• Requirement
Give every line of the data again, exactly.

• Provided information
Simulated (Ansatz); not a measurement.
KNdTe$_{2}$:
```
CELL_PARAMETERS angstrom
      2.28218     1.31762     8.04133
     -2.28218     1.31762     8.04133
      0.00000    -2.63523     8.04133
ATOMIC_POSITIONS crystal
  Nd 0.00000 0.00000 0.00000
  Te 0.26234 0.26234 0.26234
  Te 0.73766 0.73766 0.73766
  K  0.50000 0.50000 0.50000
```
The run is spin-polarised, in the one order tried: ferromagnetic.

• Your response
Simulated (Ansatz); not a measurement.
KNdTe$_{2}$:
```
CELL_PARAMETERS angstrom
      2.28218     1.31762     8.04133
     -2.28218     1.31762     8.04133
      0.00000    -2.63523     8.04133
ATOMIC_POSITIONS crystal
  Nd 0.00000 0.00000 0.00000
  Te 0.26234 0.26234 0.26234
  Te 0.73766 0.73766 0.73766
  K  0.50000 0.50000 0.50000
```
The run is spin-polarised, in the one order tried: ferromagnetic.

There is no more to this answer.